The first line of the data below and every line after it, through the one with "GaHClO has 4", must be transcribed without change.

Start of Supplied data

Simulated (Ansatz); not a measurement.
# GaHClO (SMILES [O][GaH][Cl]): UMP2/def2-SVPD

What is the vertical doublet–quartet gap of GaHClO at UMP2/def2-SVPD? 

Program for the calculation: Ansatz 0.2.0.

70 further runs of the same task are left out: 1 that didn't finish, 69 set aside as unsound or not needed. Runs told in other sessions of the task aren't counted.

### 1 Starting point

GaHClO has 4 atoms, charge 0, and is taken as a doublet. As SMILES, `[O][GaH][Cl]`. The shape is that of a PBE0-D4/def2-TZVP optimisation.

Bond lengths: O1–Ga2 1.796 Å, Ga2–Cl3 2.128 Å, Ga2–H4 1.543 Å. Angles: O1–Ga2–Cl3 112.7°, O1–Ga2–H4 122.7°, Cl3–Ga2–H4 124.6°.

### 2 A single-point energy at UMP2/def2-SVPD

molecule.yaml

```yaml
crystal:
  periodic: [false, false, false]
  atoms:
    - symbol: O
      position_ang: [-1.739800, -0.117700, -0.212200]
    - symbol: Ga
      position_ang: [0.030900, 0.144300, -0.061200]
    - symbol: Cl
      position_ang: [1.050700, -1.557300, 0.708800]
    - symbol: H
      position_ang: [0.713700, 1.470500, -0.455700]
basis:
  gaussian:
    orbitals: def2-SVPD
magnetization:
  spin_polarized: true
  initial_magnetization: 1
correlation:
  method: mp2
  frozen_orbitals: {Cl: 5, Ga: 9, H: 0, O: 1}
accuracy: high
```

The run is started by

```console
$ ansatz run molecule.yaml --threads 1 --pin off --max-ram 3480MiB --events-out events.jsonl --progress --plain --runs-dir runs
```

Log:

End of Supplied data

**Exercise response**
Simulated (Ansatz); not a measurement.
# GaHClO (SMILES [O][GaH][Cl]): UMP2/def2-SVPD

What is the vertical doublet–quartet gap of GaHClO at UMP2/def2-SVPD? 

Program for the calculation: Ansatz 0.2.0.

70 further runs of the same task are left out: 1 that didn't finish, 69 set aside as unsound or not needed. Runs told in other sessions of the task aren't counted.

### 1 Starting point

GaHClO has 4 atoms, charge 0, and is taken as a doublet. As SMILES, `[O][GaH][Cl]`. The shape is that of a PBE0-D4/def2-TZVP optimisation.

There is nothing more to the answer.